→ **REQUIREMENT**:
For the material below, output exactly the span from the line with "# Rg⁵⁷⁺: ionisation energy by several methods" to the line with "How far do functionals", including both, and nothing besides.

→ **MATERIAL PROVIDED**:
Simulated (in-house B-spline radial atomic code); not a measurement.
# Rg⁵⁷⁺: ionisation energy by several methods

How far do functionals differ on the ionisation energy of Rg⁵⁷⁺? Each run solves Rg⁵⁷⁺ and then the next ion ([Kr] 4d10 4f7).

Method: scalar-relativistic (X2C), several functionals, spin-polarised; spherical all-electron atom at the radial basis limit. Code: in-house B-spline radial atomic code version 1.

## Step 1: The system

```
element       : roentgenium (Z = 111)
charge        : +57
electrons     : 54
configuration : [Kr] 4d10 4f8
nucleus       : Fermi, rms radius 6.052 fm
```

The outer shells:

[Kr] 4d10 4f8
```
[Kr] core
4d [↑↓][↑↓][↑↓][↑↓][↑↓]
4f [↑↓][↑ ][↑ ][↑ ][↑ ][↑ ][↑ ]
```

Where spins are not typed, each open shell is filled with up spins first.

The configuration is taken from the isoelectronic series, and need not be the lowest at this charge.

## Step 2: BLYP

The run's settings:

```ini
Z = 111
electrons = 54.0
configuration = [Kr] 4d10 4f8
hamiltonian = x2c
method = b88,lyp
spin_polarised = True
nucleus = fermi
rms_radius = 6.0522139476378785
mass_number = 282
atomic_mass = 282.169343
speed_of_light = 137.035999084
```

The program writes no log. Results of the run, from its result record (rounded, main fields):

→ **EXERCISE ANSWER**:
# Rg⁵⁷⁺: ionisation energy by several methods

How far do functionals differ on the ionisation energy of Rg⁵⁷⁺? Each run solves Rg⁵⁷⁺ and then the next ion ([Kr] 4d10 4f7).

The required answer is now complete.